» Work task:
Each line of the listing below, from the very first to the one that contains "the positive end?**", is to be retyped exactly as it stands.

****************************************

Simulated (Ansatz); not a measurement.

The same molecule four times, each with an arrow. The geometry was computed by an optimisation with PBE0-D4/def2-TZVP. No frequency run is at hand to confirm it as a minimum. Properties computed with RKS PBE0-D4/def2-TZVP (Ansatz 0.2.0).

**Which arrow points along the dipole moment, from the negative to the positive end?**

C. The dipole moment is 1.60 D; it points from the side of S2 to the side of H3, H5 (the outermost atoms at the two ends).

****************************************

» Expected answer:
Simulated (Ansatz); not a measurement.

The same molecule four times, each with an arrow. The geometry was computed by an optimisation with PBE0-D4/def2-TZVP. No frequency run is at hand to confirm it as a minimum. Properties computed with RKS PBE0-D4/def2-TZVP (Ansatz 0.2.0).

**Which arrow points along the dipole moment, from the negative to the positive end?**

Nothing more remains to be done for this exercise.